*** Block opens ***

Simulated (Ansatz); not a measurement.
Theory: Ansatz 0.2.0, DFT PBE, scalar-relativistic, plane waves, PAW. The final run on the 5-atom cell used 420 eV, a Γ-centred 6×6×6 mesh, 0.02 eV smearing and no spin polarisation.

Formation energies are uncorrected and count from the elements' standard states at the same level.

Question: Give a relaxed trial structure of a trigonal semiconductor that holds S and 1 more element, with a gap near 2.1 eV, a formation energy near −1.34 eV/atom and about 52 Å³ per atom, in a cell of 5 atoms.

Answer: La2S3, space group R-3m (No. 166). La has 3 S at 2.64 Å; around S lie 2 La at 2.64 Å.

*** Block closes ***

WORK ITEM: Repeat the material above in its entirety, exactly.

EXERCISE ANSWER:
Simulated (Ansatz); not a measurement.
Theory: Ansatz 0.2.0, DFT PBE, scalar-relativistic, plane waves, PAW. The final run on the 5-atom cell used 420 eV, a Γ-centred 6×6×6 mesh, 0.02 eV smearing and no spin polarisation.

Formation energies are uncorrected and count from the elements' standard states at the same level.

Question: Give a relaxed trial structure of a trigonal semiconductor that holds S and 1 more element, with a gap near 2.1 eV, a formation energy near −1.34 eV/atom and about 52 Å³ per atom, in a cell of 5 atoms.

Answer: La2S3, space group R-3m (No. 166). La has 3 S at 2.64 Å; around S lie 2 La at 2.64 Å.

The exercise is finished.